__Work order__. Set down all of the records word for word.

---------------

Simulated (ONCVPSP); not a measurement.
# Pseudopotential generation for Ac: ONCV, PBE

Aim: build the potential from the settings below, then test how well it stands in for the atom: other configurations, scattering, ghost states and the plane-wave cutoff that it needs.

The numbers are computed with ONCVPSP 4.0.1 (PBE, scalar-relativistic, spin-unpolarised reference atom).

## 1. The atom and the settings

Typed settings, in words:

---------------

__Written response__.
Simulated (ONCVPSP); not a measurement.
# Pseudopotential generation for Ac: ONCV, PBE

Aim: build the potential from the settings below, then test how well it stands in for the atom: other configurations, scattering, ghost states and the plane-wave cutoff that it needs.

The numbers are computed with ONCVPSP 4.0.1 (PBE, scalar-relativistic, spin-unpolarised reference atom).

## 1. The atom and the settings

Typed settings, in words:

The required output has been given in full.